▸ **Work task**: In the listing below, print exactly the lines between the line holding "44.0 | 102 |" and the line holding "1.9 | 302 |", inclusive, and no more.

▸ **Supplied records**:

--- --- ---

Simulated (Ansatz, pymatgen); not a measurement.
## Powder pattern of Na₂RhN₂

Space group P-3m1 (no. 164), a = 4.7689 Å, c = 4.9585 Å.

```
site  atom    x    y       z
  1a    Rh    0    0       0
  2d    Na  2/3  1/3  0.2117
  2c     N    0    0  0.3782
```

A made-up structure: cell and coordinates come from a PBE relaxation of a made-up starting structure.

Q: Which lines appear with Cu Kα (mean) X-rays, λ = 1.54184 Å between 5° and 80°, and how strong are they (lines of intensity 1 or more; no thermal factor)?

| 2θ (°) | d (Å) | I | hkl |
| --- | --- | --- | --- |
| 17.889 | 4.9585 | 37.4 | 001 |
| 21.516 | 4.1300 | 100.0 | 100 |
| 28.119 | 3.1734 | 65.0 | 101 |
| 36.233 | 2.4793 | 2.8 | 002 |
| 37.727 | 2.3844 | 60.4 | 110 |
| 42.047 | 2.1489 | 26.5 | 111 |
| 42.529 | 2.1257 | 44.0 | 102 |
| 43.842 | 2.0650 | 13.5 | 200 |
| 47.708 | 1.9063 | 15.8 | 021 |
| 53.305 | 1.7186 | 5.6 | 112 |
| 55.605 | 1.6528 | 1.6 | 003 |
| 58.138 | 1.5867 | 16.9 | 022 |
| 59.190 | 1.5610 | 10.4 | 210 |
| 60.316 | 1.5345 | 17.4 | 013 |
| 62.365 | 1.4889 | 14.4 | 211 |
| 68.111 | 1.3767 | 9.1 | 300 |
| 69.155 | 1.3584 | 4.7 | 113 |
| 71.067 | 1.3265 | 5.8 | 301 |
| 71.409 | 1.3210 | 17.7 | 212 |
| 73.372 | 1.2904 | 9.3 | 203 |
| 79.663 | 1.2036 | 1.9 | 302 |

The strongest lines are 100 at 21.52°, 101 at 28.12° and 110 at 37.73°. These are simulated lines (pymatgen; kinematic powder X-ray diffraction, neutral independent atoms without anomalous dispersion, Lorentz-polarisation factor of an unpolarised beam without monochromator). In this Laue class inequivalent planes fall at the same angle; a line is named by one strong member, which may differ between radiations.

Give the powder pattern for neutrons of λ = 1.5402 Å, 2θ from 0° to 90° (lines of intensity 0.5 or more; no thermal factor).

--- --- ---

▸ **Response box**:
| 42.529 | 2.1257 | 44.0 | 102 |
| 43.842 | 2.0650 | 13.5 | 200 |
| 47.708 | 1.9063 | 15.8 | 021 |
| 53.305 | 1.7186 | 5.6 | 112 |
| 55.605 | 1.6528 | 1.6 | 003 |
| 58.138 | 1.5867 | 16.9 | 022 |
| 59.190 | 1.5610 | 10.4 | 210 |
| 60.316 | 1.5345 | 17.4 | 013 |
| 62.365 | 1.4889 | 14.4 | 211 |
| 68.111 | 1.3767 | 9.1 | 300 |
| 69.155 | 1.3584 | 4.7 | 113 |
| 71.067 | 1.3265 | 5.8 | 301 |
| 71.409 | 1.3210 | 17.7 | 212 |
| 73.372 | 1.2904 | 9.3 | 203 |
| 79.663 | 1.2036 | 1.9 | 302 |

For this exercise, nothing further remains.